DATASET CONTENT:
◆ ◆ ◆ ◆
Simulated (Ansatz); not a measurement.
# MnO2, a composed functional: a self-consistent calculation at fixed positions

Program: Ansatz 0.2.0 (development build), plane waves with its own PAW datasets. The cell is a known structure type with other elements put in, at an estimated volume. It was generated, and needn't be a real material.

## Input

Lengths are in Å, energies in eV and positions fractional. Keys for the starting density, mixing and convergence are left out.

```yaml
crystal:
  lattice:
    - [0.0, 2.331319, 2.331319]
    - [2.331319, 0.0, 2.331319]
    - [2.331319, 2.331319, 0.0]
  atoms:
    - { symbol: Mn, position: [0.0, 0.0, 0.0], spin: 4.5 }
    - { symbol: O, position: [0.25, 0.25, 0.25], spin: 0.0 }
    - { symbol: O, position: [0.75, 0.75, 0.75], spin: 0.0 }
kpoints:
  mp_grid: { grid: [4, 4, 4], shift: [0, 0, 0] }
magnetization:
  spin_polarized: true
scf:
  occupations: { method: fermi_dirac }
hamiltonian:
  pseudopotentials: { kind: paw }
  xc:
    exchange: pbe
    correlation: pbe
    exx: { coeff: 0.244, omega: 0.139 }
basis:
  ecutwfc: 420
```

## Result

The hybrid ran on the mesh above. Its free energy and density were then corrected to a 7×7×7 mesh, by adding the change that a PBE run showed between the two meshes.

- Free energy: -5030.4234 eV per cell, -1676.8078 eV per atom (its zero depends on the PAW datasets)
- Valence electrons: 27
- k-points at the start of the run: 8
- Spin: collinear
◆ ◆ ◆ ◆

BRIEF:
The answer must be the full listing, restated word for word.

ANSWER SPACE:
Simulated (Ansatz); not a measurement.
# MnO2, a composed functional: a self-consistent calculation at fixed positions

Program: Ansatz 0.2.0 (development build), plane waves with its own PAW datasets. The cell is a known structure type with other elements put in, at an estimated volume. It was generated, and needn't be a real material.

## Input

Lengths are in Å, energies in eV and positions fractional. Keys for the starting density, mixing and convergence are left out.

```yaml
crystal:
  lattice:
    - [0.0, 2.331319, 2.331319]
    - [2.331319, 0.0, 2.331319]
    - [2.331319, 2.331319, 0.0]
  atoms:
    - { symbol: Mn, position: [0.0, 0.0, 0.0], spin: 4.5 }
    - { symbol: O, position: [0.25, 0.25, 0.25], spin: 0.0 }
    - { symbol: O, position: [0.75, 0.75, 0.75], spin: 0.0 }
kpoints:
  mp_grid: { grid: [4, 4, 4], shift: [0, 0, 0] }
magnetization:
  spin_polarized: true
scf:
  occupations: { method: fermi_dirac }
hamiltonian:
  pseudopotentials: { kind: paw }
  xc:
    exchange: pbe
    correlation: pbe
    exx: { coeff: 0.244, omega: 0.139 }
basis:
  ecutwfc: 420
```

## Result

The hybrid ran on the mesh above. Its free energy and density were then corrected to a 7×7×7 mesh, by adding the change that a PBE run showed between the two meshes.

- Free energy: -5030.4234 eV per cell, -1676.8078 eV per atom (its zero depends on the PAW datasets)
- Valence electrons: 27
- k-points at the start of the run: 8
- Spin: collinear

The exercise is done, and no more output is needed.